◆ Given records ◆

<<<<

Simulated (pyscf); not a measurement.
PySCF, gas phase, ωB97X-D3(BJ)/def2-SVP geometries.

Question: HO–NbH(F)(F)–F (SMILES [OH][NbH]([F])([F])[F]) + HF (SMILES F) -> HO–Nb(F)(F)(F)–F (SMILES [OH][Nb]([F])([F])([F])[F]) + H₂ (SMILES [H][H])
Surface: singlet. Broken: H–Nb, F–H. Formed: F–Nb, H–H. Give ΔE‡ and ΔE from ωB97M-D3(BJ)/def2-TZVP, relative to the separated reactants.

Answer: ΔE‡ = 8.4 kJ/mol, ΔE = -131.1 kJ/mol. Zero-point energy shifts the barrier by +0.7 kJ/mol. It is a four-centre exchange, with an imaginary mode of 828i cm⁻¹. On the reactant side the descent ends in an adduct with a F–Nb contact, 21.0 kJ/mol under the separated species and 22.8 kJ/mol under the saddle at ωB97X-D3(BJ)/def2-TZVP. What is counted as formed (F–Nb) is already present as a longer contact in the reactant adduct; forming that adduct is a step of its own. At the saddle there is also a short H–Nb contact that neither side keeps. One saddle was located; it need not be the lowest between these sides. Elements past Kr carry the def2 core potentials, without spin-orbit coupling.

>>>>

Give back each record exactly, from the first line through the last.

Simulated (pyscf); not a measurement.
PySCF, gas phase, ωB97X-D3(BJ)/def2-SVP geometries.

Question: HO–NbH(F)(F)–F (SMILES [OH][NbH]([F])([F])[F]) + HF (SMILES F) -> HO–Nb(F)(F)(F)–F (SMILES [OH][Nb]([F])([F])([F])[F]) + H₂ (SMILES [H][H])
Surface: singlet. Broken: H–Nb, F–H. Formed: F–Nb, H–H. Give ΔE‡ and ΔE from ωB97M-D3(BJ)/def2-TZVP, relative to the separated reactants.

Answer: ΔE‡ = 8.4 kJ/mol, ΔE = -131.1 kJ/mol. Zero-point energy shifts the barrier by +0.7 kJ/mol. It is a four-centre exchange, with an imaginary mode of 828i cm⁻¹. On the reactant side the descent ends in an adduct with a F–Nb contact, 21.0 kJ/mol under the separated species and 22.8 kJ/mol under the saddle at ωB97X-D3(BJ)/def2-TZVP. What is counted as formed (F–Nb) is already present as a longer contact in the reactant adduct; forming that adduct is a step of its own. At the saddle there is also a short H–Nb contact that neither side keeps. One saddle was located; it need not be the lowest between these sides. Elements past Kr carry the def2 core potentials, without spin-orbit coupling.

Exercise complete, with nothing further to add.